## Action item
Output all of the material exactly; leave out no line.

====
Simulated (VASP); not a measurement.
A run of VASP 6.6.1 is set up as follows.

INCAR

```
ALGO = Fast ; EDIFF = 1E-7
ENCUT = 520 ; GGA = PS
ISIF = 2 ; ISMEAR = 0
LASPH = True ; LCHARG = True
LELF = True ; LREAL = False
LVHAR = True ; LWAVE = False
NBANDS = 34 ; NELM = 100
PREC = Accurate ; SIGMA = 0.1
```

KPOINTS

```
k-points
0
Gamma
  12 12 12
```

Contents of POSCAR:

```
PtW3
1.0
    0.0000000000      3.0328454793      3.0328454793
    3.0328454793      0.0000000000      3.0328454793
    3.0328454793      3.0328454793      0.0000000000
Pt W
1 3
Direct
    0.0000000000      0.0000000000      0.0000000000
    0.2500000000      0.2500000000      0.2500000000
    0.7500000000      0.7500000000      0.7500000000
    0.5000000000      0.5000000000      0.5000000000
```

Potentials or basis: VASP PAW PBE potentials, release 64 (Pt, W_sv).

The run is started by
====

## Task output
Simulated (VASP); not a measurement.
A run of VASP 6.6.1 is set up as follows.

INCAR

```
ALGO = Fast ; EDIFF = 1E-7
ENCUT = 520 ; GGA = PS
ISIF = 2 ; ISMEAR = 0
LASPH = True ; LCHARG = True
LELF = True ; LREAL = False
LVHAR = True ; LWAVE = False
NBANDS = 34 ; NELM = 100
PREC = Accurate ; SIGMA = 0.1
```

KPOINTS

```
k-points
0
Gamma
  12 12 12
```

Contents of POSCAR:

```
PtW3
1.0
    0.0000000000      3.0328454793      3.0328454793
    3.0328454793      0.0000000000      3.0328454793
    3.0328454793      3.0328454793      0.0000000000
Pt W
1 3
Direct
    0.0000000000      0.0000000000      0.0000000000
    0.2500000000      0.2500000000      0.2500000000
    0.7500000000      0.7500000000      0.7500000000
    0.5000000000      0.5000000000      0.5000000000
```

Potentials or basis: VASP PAW PBE potentials, release 64 (Pt, W_sv).

The run is started by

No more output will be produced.